Reproduce the full listing exactly.

◆ **INFORMATION**:
● ● ● ●

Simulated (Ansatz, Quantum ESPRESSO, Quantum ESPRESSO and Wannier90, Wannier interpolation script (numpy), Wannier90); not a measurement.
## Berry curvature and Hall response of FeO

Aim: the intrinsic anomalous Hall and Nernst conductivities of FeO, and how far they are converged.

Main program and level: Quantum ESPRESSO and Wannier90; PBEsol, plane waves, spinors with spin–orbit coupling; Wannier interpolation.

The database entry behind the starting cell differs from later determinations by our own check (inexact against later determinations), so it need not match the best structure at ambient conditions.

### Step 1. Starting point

● ● ● ●

◆ **TASK RESPONSE**:
Simulated (Ansatz, Quantum ESPRESSO, Quantum ESPRESSO and Wannier90, Wannier interpolation script (numpy), Wannier90); not a measurement.
## Berry curvature and Hall response of FeO

Aim: the intrinsic anomalous Hall and Nernst conductivities of FeO, and how far they are converged.

Main program and level: Quantum ESPRESSO and Wannier90; PBEsol, plane waves, spinors with spin–orbit coupling; Wannier interpolation.

The database entry behind the starting cell differs from later determinations by our own check (inexact against later determinations), so it need not match the best structure at ambient conditions.

### Step 1. Starting point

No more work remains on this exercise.